*Work item*:
Look below for the line containing "The task: relax" and the line containing "Start, viewed from"; repeat exactly those two lines and all lines between them, and nothing else.

● ● ● ●
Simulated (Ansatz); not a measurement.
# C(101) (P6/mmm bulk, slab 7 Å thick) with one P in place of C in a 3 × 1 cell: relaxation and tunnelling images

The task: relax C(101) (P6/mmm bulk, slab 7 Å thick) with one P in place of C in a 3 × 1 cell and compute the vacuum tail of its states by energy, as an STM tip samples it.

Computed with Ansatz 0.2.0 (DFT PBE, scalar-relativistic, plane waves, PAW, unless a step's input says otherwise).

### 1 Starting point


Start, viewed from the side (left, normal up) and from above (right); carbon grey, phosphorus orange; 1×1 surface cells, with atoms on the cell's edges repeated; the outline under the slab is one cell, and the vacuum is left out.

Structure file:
● ● ● ●

*Answer section*:
The task: relax C(101) (P6/mmm bulk, slab 7 Å thick) with one P in place of C in a 3 × 1 cell and compute the vacuum tail of its states by energy, as an STM tip samples it.

Computed with Ansatz 0.2.0 (DFT PBE, scalar-relativistic, plane waves, PAW, unless a step's input says otherwise).

### 1 Starting point


Start, viewed from the side (left, normal up) and from above (right); carbon grey, phosphorus orange; 1×1 surface cells, with atoms on the cell's edges repeated; the outline under the slab is one cell, and the vacuum is left out.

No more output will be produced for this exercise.